### DATA SHOWN
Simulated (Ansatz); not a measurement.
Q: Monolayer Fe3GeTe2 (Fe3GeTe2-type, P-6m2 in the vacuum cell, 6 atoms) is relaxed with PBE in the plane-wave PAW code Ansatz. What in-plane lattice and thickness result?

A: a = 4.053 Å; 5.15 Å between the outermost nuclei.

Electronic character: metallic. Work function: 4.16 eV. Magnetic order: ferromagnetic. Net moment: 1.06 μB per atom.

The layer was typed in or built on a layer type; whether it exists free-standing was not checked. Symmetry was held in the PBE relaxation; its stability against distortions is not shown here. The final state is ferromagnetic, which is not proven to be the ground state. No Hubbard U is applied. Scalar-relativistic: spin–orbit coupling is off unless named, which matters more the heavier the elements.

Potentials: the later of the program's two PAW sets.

### WORK TASK
Please output the complete data exactly.

### SOLUTION
Simulated (Ansatz); not a measurement.
Q: Monolayer Fe3GeTe2 (Fe3GeTe2-type, P-6m2 in the vacuum cell, 6 atoms) is relaxed with PBE in the plane-wave PAW code Ansatz. What in-plane lattice and thickness result?

A: a = 4.053 Å; 5.15 Å between the outermost nuclei.

Electronic character: metallic. Work function: 4.16 eV. Magnetic order: ferromagnetic. Net moment: 1.06 μB per atom.

The layer was typed in or built on a layer type; whether it exists free-standing was not checked. Symmetry was held in the PBE relaxation; its stability against distortions is not shown here. The final state is ferromagnetic, which is not proven to be the ground state. No Hubbard U is applied. Scalar-relativistic: spin–orbit coupling is off unless named, which matters more the heavier the elements.

Potentials: the later of the program's two PAW sets.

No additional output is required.